• Material shown:
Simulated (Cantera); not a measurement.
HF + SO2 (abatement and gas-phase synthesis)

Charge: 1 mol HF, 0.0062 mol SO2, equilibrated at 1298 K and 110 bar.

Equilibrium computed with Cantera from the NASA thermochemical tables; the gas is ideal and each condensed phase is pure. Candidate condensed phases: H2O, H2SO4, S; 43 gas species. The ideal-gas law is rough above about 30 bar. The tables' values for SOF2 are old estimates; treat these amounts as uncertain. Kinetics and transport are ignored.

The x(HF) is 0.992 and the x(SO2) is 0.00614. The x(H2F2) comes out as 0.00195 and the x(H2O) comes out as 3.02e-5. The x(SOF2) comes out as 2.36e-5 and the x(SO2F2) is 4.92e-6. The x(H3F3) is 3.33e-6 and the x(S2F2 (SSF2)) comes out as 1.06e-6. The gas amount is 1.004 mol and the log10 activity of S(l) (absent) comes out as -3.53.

• Action item: Copy out the entries above exactly as given, starting at the top and ending with the line containing "Charge: 1 mol"; include both and nothing more.

• Answer area:
Simulated (Cantera); not a measurement.
HF + SO2 (abatement and gas-phase synthesis)

Charge: 1 mol HF, 0.0062 mol SO2, equilibrated at 1298 K and 110 bar.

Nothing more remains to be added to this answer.